──────

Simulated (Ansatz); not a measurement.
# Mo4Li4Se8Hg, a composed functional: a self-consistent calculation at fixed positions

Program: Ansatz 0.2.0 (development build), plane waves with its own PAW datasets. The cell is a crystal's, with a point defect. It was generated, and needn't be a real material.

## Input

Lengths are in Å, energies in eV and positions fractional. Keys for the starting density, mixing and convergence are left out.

──────

# ACTIVITY
Write out every entry word for word.

# YOUR SOLUTION
Simulated (Ansatz); not a measurement.
# Mo4Li4Se8Hg, a composed functional: a self-consistent calculation at fixed positions

Program: Ansatz 0.2.0 (development build), plane waves with its own PAW datasets. The cell is a crystal's, with a point defect. It was generated, and needn't be a real material.

## Input

Lengths are in Å, energies in eV and positions fractional. Keys for the starting density, mixing and convergence are left out.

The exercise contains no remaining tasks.